*Assignment*.
Each record below is to be output with no change at all.

*Given information*.
★ ★ ★
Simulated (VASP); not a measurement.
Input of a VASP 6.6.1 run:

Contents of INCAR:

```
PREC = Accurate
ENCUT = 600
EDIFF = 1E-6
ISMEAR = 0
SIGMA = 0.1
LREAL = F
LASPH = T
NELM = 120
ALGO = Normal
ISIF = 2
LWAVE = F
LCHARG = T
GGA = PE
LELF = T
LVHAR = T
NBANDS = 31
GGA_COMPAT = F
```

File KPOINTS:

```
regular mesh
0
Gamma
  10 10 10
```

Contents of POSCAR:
★ ★ ★

*Exercise response*.
Simulated (VASP); not a measurement.
Input of a VASP 6.6.1 run:

Contents of INCAR:

```
PREC = Accurate
ENCUT = 600
EDIFF = 1E-6
ISMEAR = 0
SIGMA = 0.1
LREAL = F
LASPH = T
NELM = 120
ALGO = Normal
ISIF = 2
LWAVE = F
LCHARG = T
GGA = PE
LELF = T
LVHAR = T
NBANDS = 31
GGA_COMPAT = F
```

File KPOINTS:

```
regular mesh
0
Gamma
  10 10 10
```

Contents of POSCAR:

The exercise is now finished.